**RECORDED INFORMATION:**
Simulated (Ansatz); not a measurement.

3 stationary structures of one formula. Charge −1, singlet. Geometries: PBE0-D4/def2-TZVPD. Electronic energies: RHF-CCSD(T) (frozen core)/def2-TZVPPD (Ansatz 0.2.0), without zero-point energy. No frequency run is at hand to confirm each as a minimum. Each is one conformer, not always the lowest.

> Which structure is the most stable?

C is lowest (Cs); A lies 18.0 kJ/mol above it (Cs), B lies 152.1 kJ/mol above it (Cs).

**WORK ORDER:**
Copy the material above word for word, taking the first line, the line containing "the most stable?", and every line between them, and nothing else.

**TASK ANSWER:**
Simulated (Ansatz); not a measurement.

3 stationary structures of one formula. Charge −1, singlet. Geometries: PBE0-D4/def2-TZVPD. Electronic energies: RHF-CCSD(T) (frozen core)/def2-TZVPPD (Ansatz 0.2.0), without zero-point energy. No frequency run is at hand to confirm each as a minimum. Each is one conformer, not always the lowest.

> Which structure is the most stable?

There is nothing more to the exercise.